*Requirement:*
Going from the top of the data below, give again each line through the one containing "Program: VASP 6.6.1.", both ends kept.

◇ ◇ ◇ ◇
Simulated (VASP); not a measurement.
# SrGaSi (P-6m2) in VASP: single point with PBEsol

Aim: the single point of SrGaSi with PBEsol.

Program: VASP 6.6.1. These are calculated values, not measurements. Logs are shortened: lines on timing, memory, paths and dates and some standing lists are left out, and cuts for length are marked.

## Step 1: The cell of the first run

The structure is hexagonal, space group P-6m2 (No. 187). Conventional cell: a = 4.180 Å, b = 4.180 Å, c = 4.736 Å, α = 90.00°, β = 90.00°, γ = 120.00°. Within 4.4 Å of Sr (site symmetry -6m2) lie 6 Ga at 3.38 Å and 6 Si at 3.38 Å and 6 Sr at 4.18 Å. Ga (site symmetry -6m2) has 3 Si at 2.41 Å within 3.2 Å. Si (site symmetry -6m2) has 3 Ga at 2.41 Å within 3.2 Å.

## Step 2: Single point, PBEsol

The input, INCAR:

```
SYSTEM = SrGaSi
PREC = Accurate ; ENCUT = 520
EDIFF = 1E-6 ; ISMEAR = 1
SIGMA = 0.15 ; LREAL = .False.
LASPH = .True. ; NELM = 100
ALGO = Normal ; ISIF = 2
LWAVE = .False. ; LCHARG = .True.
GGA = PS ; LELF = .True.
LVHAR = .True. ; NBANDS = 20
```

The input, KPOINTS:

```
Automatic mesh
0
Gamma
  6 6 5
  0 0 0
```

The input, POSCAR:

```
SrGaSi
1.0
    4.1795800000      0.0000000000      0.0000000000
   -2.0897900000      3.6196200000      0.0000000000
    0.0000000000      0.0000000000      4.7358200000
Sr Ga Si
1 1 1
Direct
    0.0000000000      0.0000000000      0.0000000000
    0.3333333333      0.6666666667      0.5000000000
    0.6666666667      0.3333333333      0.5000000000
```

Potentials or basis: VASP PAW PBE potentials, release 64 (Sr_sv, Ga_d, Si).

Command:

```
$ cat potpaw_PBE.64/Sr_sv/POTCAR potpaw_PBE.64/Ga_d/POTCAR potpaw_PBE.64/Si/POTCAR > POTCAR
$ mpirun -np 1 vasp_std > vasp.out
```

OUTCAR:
◇ ◇ ◇ ◇

*Response area:*
Simulated (VASP); not a measurement.
# SrGaSi (P-6m2) in VASP: single point with PBEsol

Aim: the single point of SrGaSi with PBEsol.

Program: VASP 6.6.1. These are calculated values, not measurements. Logs are shortened: lines on timing, memory, paths and dates and some standing lists are left out, and cuts for length are marked.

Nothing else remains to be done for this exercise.